━━━ EXTRACTED MATERIAL ━━━
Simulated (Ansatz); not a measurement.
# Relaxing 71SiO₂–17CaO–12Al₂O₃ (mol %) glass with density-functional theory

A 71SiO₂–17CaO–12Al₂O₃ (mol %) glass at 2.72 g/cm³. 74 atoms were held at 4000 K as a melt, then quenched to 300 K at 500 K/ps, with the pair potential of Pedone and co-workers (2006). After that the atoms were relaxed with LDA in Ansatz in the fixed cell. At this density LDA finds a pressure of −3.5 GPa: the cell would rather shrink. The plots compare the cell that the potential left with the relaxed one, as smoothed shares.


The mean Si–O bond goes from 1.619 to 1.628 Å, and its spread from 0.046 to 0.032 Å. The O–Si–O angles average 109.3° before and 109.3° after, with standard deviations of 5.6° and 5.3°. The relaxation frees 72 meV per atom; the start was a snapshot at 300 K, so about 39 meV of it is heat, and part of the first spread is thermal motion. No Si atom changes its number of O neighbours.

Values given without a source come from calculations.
━━━

Beginning with the first line of the listing above, please write out every line exactly until you reach the line that contains "A 71SiO₂–17CaO–12Al₂O₃ (mol", and include that one too.

RESPONSE:
Simulated (Ansatz); not a measurement.
# Relaxing 71SiO₂–17CaO–12Al₂O₃ (mol %) glass with density-functional theory

A 71SiO₂–17CaO–12Al₂O₃ (mol %) glass at 2.72 g/cm³. 74 atoms were held at 4000 K as a melt, then quenched to 300 K at 500 K/ps, with the pair potential of Pedone and co-workers (2006). After that the atoms were relaxed with LDA in Ansatz in the fixed cell. At this density LDA finds a pressure of −3.5 GPa: the cell would rather shrink. The plots compare the cell that the potential left with the relaxed one, as smoothed shares.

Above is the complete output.